Activity:
Could you give the whole listing again, exactly as it reads?

Records provided:
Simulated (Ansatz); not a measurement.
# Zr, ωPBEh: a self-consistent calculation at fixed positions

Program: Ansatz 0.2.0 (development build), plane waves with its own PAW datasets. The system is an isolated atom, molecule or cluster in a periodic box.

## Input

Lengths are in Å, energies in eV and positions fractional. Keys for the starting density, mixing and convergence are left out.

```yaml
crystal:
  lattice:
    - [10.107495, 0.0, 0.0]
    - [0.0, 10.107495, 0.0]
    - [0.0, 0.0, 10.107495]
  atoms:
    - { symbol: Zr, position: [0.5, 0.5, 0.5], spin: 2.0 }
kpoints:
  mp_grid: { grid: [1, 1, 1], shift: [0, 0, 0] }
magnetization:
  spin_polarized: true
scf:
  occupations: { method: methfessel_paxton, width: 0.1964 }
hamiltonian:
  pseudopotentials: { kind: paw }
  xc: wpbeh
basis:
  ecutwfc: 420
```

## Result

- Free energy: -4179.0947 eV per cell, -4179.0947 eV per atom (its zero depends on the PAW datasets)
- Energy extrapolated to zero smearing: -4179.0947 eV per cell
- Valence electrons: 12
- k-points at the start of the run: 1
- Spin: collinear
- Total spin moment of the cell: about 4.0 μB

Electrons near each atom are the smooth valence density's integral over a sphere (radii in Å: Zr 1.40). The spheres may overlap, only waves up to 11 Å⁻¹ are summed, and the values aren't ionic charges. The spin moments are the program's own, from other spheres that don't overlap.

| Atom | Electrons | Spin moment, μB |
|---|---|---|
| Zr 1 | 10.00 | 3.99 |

Exercise response:
Simulated (Ansatz); not a measurement.
# Zr, ωPBEh: a self-consistent calculation at fixed positions

Program: Ansatz 0.2.0 (development build), plane waves with its own PAW datasets. The system is an isolated atom, molecule or cluster in a periodic box.

## Input

Lengths are in Å, energies in eV and positions fractional. Keys for the starting density, mixing and convergence are left out.

```yaml
crystal:
  lattice:
    - [10.107495, 0.0, 0.0]
    - [0.0, 10.107495, 0.0]
    - [0.0, 0.0, 10.107495]
  atoms:
    - { symbol: Zr, position: [0.5, 0.5, 0.5], spin: 2.0 }
kpoints:
  mp_grid: { grid: [1, 1, 1], shift: [0, 0, 0] }
magnetization:
  spin_polarized: true
scf:
  occupations: { method: methfessel_paxton, width: 0.1964 }
hamiltonian:
  pseudopotentials: { kind: paw }
  xc: wpbeh
basis:
  ecutwfc: 420
```

## Result

- Free energy: -4179.0947 eV per cell, -4179.0947 eV per atom (its zero depends on the PAW datasets)
- Energy extrapolated to zero smearing: -4179.0947 eV per cell
- Valence electrons: 12
- k-points at the start of the run: 1
- Spin: collinear
- Total spin moment of the cell: about 4.0 μB

Electrons near each atom are the smooth valence density's integral over a sphere (radii in Å: Zr 1.40). The spheres may overlap, only waves up to 11 Å⁻¹ are summed, and the values aren't ionic charges. The spin moments are the program's own, from other spheres that don't overlap.

| Atom | Electrons | Spin moment, μB |
|---|---|---|
| Zr 1 | 10.00 | 3.99 |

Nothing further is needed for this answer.